### GIVEN RECORDS
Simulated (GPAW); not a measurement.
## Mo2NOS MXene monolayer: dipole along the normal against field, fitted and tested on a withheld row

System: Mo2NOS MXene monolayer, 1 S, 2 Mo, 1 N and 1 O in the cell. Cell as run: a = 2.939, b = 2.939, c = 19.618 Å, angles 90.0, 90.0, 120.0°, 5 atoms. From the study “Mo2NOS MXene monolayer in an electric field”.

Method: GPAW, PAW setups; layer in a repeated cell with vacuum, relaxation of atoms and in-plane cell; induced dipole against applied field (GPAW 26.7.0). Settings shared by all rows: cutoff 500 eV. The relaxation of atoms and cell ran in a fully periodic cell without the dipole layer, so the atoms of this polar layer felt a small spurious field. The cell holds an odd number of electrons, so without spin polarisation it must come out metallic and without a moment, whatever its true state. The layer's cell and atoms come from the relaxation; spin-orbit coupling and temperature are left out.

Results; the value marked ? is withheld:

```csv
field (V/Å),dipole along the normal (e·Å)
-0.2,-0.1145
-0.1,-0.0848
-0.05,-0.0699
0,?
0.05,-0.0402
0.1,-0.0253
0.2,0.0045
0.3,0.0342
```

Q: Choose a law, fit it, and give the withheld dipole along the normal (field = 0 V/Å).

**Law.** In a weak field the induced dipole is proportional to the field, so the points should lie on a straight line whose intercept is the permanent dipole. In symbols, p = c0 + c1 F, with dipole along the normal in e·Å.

### WORK ITEM
The entries are to be transcribed exactly, each line in full.

### ANSWER AREA
Simulated (GPAW); not a measurement.
## Mo2NOS MXene monolayer: dipole along the normal against field, fitted and tested on a withheld row

System: Mo2NOS MXene monolayer, 1 S, 2 Mo, 1 N and 1 O in the cell. Cell as run: a = 2.939, b = 2.939, c = 19.618 Å, angles 90.0, 90.0, 120.0°, 5 atoms. From the study “Mo2NOS MXene monolayer in an electric field”.

Method: GPAW, PAW setups; layer in a repeated cell with vacuum, relaxation of atoms and in-plane cell; induced dipole against applied field (GPAW 26.7.0). Settings shared by all rows: cutoff 500 eV. The relaxation of atoms and cell ran in a fully periodic cell without the dipole layer, so the atoms of this polar layer felt a small spurious field. The cell holds an odd number of electrons, so without spin polarisation it must come out metallic and without a moment, whatever its true state. The layer's cell and atoms come from the relaxation; spin-orbit coupling and temperature are left out.

Results; the value marked ? is withheld:

```csv
field (V/Å),dipole along the normal (e·Å)
-0.2,-0.1145
-0.1,-0.0848
-0.05,-0.0699
0,?
0.05,-0.0402
0.1,-0.0253
0.2,0.0045
0.3,0.0342
```

Q: Choose a law, fit it, and give the withheld dipole along the normal (field = 0 V/Å).

**Law.** In a weak field the induced dipole is proportional to the field, so the points should lie on a straight line whose intercept is the permanent dipole. In symbols, p = c0 + c1 F, with dipole along the normal in e·Å.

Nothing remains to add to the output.